▸ ACTIVITY
Could every line below be written out exactly as it appears?

┌──
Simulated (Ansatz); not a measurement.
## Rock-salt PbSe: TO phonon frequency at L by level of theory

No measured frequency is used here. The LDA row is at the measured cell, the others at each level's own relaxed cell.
└──

▸ RESPONSE AREA
Simulated (Ansatz); not a measurement.
## Rock-salt PbSe: TO phonon frequency at L by level of theory

No measured frequency is used here. The LDA row is at the measured cell, the others at each level's own relaxed cell.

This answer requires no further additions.